Data section:
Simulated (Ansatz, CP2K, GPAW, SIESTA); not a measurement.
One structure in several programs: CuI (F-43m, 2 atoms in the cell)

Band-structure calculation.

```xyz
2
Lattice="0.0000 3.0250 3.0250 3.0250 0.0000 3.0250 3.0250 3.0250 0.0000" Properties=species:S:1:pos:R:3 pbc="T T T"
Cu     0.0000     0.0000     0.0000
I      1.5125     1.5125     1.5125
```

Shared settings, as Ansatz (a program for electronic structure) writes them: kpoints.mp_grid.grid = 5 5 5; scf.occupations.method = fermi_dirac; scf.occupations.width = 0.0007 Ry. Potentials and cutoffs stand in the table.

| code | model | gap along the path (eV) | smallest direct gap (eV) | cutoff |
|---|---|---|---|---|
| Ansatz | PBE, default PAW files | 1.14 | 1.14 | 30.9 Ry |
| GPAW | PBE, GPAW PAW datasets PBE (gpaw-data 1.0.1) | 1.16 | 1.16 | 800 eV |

Work request: Everything from the first line of the records above through the line containing "1.14 | 30.9 Ry |" should be restated word for word; leave out all other lines.

Exercise output:
Simulated (Ansatz, CP2K, GPAW, SIESTA); not a measurement.
One structure in several programs: CuI (F-43m, 2 atoms in the cell)

Band-structure calculation.

```xyz
2
Lattice="0.0000 3.0250 3.0250 3.0250 0.0000 3.0250 3.0250 3.0250 0.0000" Properties=species:S:1:pos:R:3 pbc="T T T"
Cu     0.0000     0.0000     0.0000
I      1.5125     1.5125     1.5125
```

Shared settings, as Ansatz (a program for electronic structure) writes them: kpoints.mp_grid.grid = 5 5 5; scf.occupations.method = fermi_dirac; scf.occupations.width = 0.0007 Ry. Potentials and cutoffs stand in the table.

| code | model | gap along the path (eV) | smallest direct gap (eV) | cutoff |
|---|---|---|---|---|
| Ansatz | PBE, default PAW files | 1.14 | 1.14 | 30.9 Ry |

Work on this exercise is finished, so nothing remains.